Repeat every entry exactly. Leave nothing out.

### The data
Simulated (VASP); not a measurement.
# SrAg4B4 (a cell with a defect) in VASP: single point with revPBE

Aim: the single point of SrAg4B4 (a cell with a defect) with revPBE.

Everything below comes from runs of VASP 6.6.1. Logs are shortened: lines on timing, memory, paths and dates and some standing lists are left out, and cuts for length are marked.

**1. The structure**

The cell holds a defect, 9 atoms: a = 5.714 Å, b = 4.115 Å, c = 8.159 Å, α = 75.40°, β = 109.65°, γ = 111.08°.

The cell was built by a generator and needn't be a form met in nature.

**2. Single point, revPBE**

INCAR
######

■ **Result**
Simulated (VASP); not a measurement.
# SrAg4B4 (a cell with a defect) in VASP: single point with revPBE

Aim: the single point of SrAg4B4 (a cell with a defect) with revPBE.

Everything below comes from runs of VASP 6.6.1. Logs are shortened: lines on timing, memory, paths and dates and some standing lists are left out, and cuts for length are marked.

**1. The structure**

The cell holds a defect, 9 atoms: a = 5.714 Å, b = 4.115 Å, c = 8.159 Å, α = 75.40°, β = 109.65°, γ = 111.08°.

The cell was built by a generator and needn't be a form met in nature.

**2. Single point, revPBE**

INCAR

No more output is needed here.